## Assignment
Print all the records exactly as they stand.

Data supplied Block Start

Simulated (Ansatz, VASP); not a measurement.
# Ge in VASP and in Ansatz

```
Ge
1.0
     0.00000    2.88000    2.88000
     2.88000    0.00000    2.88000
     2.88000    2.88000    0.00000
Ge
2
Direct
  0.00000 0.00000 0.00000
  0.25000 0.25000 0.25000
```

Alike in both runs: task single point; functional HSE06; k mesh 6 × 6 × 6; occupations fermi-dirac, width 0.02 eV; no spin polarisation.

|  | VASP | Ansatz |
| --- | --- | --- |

Data supplied Block End

## Task answer
Simulated (Ansatz, VASP); not a measurement.
# Ge in VASP and in Ansatz

```
Ge
1.0
     0.00000    2.88000    2.88000
     2.88000    0.00000    2.88000
     2.88000    2.88000    0.00000
Ge
2
Direct
  0.00000 0.00000 0.00000
  0.25000 0.25000 0.25000
```

Alike in both runs: task single point; functional HSE06; k mesh 6 × 6 × 6; occupations fermi-dirac, width 0.02 eV; no spin polarisation.

|  | VASP | Ansatz |
| --- | --- | --- |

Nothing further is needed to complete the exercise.